● Work task
Each line of the entries, from the first to the line containing "# CuZn4P3, PBE: a", is to be transcribed exactly as it stands; include no other lines.

--- Data under study Enclosed Below ---

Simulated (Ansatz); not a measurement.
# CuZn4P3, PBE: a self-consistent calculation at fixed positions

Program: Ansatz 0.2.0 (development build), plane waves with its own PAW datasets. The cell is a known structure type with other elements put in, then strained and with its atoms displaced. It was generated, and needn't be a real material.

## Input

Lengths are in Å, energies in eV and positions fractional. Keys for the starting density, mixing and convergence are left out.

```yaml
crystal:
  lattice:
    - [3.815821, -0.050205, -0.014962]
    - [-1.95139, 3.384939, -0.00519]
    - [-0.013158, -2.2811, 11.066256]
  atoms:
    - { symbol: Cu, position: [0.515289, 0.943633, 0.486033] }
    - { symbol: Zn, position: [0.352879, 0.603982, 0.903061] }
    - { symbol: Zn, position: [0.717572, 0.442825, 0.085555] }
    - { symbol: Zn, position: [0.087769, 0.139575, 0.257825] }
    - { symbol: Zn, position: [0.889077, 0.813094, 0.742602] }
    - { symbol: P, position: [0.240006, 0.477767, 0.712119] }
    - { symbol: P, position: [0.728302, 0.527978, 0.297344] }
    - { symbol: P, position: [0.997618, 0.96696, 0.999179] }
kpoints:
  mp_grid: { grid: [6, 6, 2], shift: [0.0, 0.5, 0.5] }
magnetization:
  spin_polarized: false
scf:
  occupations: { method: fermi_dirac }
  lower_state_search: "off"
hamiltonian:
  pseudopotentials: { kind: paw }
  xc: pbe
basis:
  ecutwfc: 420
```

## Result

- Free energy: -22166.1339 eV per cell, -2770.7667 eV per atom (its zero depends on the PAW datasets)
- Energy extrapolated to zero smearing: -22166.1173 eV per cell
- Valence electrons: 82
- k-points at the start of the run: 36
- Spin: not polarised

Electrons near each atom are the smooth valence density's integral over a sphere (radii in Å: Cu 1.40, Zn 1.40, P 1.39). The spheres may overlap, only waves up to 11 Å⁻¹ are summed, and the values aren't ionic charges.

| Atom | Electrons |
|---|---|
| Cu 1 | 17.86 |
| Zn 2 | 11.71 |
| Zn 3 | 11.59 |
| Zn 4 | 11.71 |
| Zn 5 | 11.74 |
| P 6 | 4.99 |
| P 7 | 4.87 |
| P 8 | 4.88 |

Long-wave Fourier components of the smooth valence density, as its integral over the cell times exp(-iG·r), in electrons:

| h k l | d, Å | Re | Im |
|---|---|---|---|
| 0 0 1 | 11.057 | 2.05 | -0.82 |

--- End of Enclosed Data under study ---

● Reply
Simulated (Ansatz); not a measurement.
# CuZn4P3, PBE: a self-consistent calculation at fixed positions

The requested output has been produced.